**WORK ORDER**.
Transcribe the data below verbatim from the line with "2 further runs" to the line with "CH5FMoN2O has 11". Include both of those lines.

**DATA**.
▶

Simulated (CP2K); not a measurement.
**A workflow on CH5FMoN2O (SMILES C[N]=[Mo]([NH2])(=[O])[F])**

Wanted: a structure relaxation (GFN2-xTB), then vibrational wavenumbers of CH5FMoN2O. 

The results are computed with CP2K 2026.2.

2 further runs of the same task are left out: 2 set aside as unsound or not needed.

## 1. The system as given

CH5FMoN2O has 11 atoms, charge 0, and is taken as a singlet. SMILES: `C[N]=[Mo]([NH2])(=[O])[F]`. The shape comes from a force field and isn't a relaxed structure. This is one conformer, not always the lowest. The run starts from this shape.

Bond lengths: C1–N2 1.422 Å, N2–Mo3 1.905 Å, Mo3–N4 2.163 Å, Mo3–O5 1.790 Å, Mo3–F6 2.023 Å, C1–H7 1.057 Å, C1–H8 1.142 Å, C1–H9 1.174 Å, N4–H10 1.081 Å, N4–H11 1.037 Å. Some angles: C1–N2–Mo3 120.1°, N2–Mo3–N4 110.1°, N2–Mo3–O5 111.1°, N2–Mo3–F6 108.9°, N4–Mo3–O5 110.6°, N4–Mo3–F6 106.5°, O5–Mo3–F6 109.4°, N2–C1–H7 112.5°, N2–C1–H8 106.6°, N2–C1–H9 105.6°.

◀

**WRITTEN RESPONSE**.
2 further runs of the same task are left out: 2 set aside as unsound or not needed.

## 1. The system as given

CH5FMoN2O has 11 atoms, charge 0, and is taken as a singlet. SMILES: `C[N]=[Mo]([NH2])(=[O])[F]`. The shape comes from a force field and isn't a relaxed structure. This is one conformer, not always the lowest. The run starts from this shape.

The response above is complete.